◆ Task item: Copy word for word, please, the lines of the entries below running from the one containing "- wave cutoff: 420 eV" to the one containing "Describe the result: the", both ends included.

◆ Extracted records:
[Start of section]

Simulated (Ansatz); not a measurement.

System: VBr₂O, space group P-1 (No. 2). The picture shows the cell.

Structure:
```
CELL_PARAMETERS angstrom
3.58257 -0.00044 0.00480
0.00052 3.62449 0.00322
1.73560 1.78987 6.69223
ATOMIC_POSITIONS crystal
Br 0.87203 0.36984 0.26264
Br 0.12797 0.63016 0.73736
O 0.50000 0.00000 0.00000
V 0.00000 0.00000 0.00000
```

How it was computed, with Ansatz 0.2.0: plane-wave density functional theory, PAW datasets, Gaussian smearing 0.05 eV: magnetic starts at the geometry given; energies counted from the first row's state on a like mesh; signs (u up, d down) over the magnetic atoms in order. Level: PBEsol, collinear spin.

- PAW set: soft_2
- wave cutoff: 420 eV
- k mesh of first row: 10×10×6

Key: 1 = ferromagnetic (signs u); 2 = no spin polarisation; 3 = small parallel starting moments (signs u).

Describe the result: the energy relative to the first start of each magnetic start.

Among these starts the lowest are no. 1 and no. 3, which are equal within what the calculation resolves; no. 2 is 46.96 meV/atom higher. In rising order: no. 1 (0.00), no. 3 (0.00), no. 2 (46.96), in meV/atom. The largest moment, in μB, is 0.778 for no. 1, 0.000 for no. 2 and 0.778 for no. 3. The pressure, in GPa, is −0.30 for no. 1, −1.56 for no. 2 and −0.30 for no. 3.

[End of section]

◆ Response:
- wave cutoff: 420 eV
- k mesh of first row: 10×10×6

Key: 1 = ferromagnetic (signs u); 2 = no spin polarisation; 3 = small parallel starting moments (signs u).

Describe the result: the energy relative to the first start of each magnetic start.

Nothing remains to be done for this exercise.